Action item:
Write out the records word for word.

- - - - - - -
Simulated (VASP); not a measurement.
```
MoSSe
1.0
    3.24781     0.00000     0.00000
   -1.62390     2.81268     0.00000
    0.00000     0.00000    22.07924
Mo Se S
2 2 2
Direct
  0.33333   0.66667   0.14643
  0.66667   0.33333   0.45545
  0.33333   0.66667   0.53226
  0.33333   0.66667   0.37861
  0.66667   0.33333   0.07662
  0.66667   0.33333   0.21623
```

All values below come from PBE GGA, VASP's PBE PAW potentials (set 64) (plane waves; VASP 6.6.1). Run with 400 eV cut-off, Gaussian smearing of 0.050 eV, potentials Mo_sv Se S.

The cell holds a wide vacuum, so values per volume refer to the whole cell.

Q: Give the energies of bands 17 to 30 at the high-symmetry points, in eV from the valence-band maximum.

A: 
- - - - - - -

Task response:
Simulated (VASP); not a measurement.
```
MoSSe
1.0
    3.24781     0.00000     0.00000
   -1.62390     2.81268     0.00000
    0.00000     0.00000    22.07924
Mo Se S
2 2 2
Direct
  0.33333   0.66667   0.14643
  0.66667   0.33333   0.45545
  0.33333   0.66667   0.53226
  0.33333   0.66667   0.37861
  0.66667   0.33333   0.07662
  0.66667   0.33333   0.21623
```

All values below come from PBE GGA, VASP's PBE PAW potentials (set 64) (plane waves; VASP 6.6.1). Run with 400 eV cut-off, Gaussian smearing of 0.050 eV, potentials Mo_sv Se S.

The cell holds a wide vacuum, so values per volume refer to the whole cell.

Q: Give the energies of bands 17 to 30 at the high-symmetry points, in eV from the valence-band maximum.

A: 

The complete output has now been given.